Work request: The records must be returned word for word.

======== Supplied entries
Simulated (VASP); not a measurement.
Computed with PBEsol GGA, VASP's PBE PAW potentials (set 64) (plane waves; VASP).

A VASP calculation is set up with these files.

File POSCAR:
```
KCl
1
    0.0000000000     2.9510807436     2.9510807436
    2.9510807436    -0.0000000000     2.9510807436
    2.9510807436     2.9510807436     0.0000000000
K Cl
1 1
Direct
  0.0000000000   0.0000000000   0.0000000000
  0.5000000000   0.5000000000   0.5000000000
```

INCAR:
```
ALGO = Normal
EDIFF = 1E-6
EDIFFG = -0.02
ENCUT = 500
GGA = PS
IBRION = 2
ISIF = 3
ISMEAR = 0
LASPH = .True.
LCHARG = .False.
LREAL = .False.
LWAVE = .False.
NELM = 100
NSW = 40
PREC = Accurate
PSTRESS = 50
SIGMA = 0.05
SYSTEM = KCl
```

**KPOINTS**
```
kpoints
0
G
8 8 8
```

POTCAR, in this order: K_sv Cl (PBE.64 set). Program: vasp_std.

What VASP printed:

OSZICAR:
================

Written response:
Simulated (VASP); not a measurement.
Computed with PBEsol GGA, VASP's PBE PAW potentials (set 64) (plane waves; VASP).

A VASP calculation is set up with these files.

File POSCAR:
```
KCl
1
    0.0000000000     2.9510807436     2.9510807436
    2.9510807436    -0.0000000000     2.9510807436
    2.9510807436     2.9510807436     0.0000000000
K Cl
1 1
Direct
  0.0000000000   0.0000000000   0.0000000000
  0.5000000000   0.5000000000   0.5000000000
```

INCAR:
```
ALGO = Normal
EDIFF = 1E-6
EDIFFG = -0.02
ENCUT = 500
GGA = PS
IBRION = 2
ISIF = 3
ISMEAR = 0
LASPH = .True.
LCHARG = .False.
LREAL = .False.
LWAVE = .False.
NELM = 100
NSW = 40
PREC = Accurate
PSTRESS = 50
SIGMA = 0.05
SYSTEM = KCl
```

**KPOINTS**
```
kpoints
0
G
8 8 8
```

POTCAR, in this order: K_sv Cl (PBE.64 set). Program: vasp_std.

What VASP printed:

OSZICAR:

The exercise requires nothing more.